Supplied material —
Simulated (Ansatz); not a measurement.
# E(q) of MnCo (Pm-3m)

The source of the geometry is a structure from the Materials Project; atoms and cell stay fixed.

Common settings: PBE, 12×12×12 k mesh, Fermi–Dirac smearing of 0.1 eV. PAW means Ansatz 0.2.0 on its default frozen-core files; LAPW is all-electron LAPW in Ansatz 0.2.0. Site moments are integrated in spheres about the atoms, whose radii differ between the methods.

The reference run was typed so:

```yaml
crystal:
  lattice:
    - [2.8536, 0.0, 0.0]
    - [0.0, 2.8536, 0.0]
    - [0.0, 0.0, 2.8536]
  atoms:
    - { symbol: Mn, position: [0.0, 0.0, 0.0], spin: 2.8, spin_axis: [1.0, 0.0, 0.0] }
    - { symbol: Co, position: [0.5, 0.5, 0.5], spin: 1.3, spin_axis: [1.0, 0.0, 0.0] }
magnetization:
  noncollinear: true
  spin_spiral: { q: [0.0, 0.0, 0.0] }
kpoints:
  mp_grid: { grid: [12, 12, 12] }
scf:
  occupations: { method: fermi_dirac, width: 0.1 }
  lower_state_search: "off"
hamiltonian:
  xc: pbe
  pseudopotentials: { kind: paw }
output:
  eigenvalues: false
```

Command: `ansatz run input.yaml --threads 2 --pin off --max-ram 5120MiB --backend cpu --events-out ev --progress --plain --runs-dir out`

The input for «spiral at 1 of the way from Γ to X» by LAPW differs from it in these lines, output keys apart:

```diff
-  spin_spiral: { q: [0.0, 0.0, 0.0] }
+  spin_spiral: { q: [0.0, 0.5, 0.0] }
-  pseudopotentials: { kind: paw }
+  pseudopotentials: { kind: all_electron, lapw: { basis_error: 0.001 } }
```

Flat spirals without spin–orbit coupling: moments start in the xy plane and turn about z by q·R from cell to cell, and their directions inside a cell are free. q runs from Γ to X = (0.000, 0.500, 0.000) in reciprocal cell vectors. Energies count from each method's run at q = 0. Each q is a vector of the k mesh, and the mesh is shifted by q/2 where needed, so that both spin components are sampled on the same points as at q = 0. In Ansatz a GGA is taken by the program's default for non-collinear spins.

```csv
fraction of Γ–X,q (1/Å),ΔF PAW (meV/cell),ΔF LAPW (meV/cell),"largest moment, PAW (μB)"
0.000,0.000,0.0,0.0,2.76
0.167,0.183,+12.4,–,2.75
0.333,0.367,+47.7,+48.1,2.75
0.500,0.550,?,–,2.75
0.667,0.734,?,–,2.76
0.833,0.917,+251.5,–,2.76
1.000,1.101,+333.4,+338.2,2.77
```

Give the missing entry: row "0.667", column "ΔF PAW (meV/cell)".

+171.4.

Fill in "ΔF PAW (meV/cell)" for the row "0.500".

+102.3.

Task item —
Quote exactly the stretch of lines above that starts at the first one and ends at the line with "The source of", and nothing beyond it.

Task answer —
Simulated (Ansatz); not a measurement.
# E(q) of MnCo (Pm-3m)

The source of the geometry is a structure from the Materials Project; atoms and cell stay fixed.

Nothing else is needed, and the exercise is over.